═════ DATASET RECORDS

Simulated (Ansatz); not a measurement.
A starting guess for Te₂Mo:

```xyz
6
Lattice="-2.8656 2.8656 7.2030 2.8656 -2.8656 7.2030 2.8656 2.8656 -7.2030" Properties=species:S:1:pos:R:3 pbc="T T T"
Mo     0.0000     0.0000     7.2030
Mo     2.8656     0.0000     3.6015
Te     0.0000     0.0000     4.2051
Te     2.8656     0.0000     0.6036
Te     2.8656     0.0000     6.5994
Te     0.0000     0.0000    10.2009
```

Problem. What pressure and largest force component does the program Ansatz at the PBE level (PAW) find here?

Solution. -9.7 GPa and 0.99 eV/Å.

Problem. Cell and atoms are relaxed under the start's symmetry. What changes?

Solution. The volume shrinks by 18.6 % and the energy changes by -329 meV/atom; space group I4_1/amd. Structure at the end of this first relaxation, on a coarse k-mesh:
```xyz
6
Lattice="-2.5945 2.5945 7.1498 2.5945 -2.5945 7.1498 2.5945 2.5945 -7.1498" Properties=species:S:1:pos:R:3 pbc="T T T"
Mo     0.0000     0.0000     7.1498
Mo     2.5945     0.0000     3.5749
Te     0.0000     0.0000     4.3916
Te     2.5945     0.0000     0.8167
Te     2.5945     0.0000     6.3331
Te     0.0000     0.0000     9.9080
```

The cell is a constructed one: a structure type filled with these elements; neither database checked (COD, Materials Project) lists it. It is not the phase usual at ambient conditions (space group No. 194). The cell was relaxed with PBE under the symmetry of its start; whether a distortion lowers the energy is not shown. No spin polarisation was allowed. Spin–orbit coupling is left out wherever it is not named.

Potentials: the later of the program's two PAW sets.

══════════

(WORK ORDER) All lines from the beginning of the entries through the line marked "Problem. Cell and" are to be output exactly; nothing else belongs in the answer.

(WRITTEN SOLUTION)
Simulated (Ansatz); not a measurement.
A starting guess for Te₂Mo:

```xyz
6
Lattice="-2.8656 2.8656 7.2030 2.8656 -2.8656 7.2030 2.8656 2.8656 -7.2030" Properties=species:S:1:pos:R:3 pbc="T T T"
Mo     0.0000     0.0000     7.2030
Mo     2.8656     0.0000     3.6015
Te     0.0000     0.0000     4.2051
Te     2.8656     0.0000     0.6036
Te     2.8656     0.0000     6.5994
Te     0.0000     0.0000    10.2009
```

Problem. What pressure and largest force component does the program Ansatz at the PBE level (PAW) find here?

Solution. -9.7 GPa and 0.99 eV/Å.

Problem. Cell and atoms are relaxed under the start's symmetry. What changes?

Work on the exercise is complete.